**Assignment:**
For each entry below, output it exactly as it stands.

⟨

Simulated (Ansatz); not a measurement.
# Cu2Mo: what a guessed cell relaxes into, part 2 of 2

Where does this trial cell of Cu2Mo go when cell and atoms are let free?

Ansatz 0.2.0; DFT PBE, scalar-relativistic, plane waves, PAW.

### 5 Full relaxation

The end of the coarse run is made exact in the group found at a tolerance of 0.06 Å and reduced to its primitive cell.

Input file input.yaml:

⟩

**Written answer:**
Simulated (Ansatz); not a measurement.
# Cu2Mo: what a guessed cell relaxes into, part 2 of 2

Where does this trial cell of Cu2Mo go when cell and atoms are let free?

Ansatz 0.2.0; DFT PBE, scalar-relativistic, plane waves, PAW.

### 5 Full relaxation

The end of the coarse run is made exact in the group found at a tolerance of 0.06 Å and reduced to its primitive cell.

Input file input.yaml:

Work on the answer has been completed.